ASSIGNMENT>
Word for word, retype the first line of the records and every following line through the one containing "The structure comes".

RECORDED INFORMATION below:
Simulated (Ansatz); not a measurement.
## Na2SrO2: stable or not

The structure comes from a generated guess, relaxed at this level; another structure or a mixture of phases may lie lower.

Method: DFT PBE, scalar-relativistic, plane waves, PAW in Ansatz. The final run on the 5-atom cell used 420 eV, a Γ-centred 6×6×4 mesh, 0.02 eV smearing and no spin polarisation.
End of RECORDED INFORMATION.

WRITTEN SOLUTION>
Simulated (Ansatz); not a measurement.
## Na2SrO2: stable or not

The structure comes from a generated guess, relaxed at this level; another structure or a mixture of phases may lie lower.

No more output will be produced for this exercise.